■ TASK ITEM ■
With the line containing "# InF₃: X-ray powder diffraction" as the start and the line containing "InF₃ (space group" as the end, transcribe that span of the entries below exactly, including both.

■ DATA EXTRACT ■
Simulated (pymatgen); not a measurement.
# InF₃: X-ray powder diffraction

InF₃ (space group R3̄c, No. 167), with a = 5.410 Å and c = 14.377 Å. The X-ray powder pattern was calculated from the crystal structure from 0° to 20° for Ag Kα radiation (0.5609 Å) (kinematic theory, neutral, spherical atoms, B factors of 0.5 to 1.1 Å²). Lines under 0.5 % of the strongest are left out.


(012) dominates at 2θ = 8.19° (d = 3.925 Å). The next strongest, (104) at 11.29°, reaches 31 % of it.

■ TASK RESULT ■
# InF₃: X-ray powder diffraction

InF₃ (space group R3̄c, No. 167), with a = 5.410 Å and c = 14.377 Å. The X-ray powder pattern was calculated from the crystal structure from 0° to 20° for Ag Kα radiation (0.5609 Å) (kinematic theory, neutral, spherical atoms, B factors of 0.5 to 1.1 Å²). Lines under 0.5 % of the strongest are left out.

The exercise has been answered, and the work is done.